*Given data*:
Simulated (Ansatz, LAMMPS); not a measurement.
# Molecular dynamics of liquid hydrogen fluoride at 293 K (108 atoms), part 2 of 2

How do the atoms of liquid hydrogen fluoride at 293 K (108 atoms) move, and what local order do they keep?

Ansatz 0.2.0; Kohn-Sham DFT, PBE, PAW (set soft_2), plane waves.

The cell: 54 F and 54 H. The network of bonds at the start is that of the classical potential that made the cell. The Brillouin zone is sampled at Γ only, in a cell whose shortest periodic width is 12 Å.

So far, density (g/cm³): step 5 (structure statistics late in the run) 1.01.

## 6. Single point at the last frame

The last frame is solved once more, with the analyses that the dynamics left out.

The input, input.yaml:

*Required action*:
Take the lines above from the one containing "So far, density" down to the one containing "The last frame is", and transcribe them exactly, both ends included.

*Task response*:
So far, density (g/cm³): step 5 (structure statistics late in the run) 1.01.

## 6. Single point at the last frame

The last frame is solved once more, with the analyses that the dynamics left out.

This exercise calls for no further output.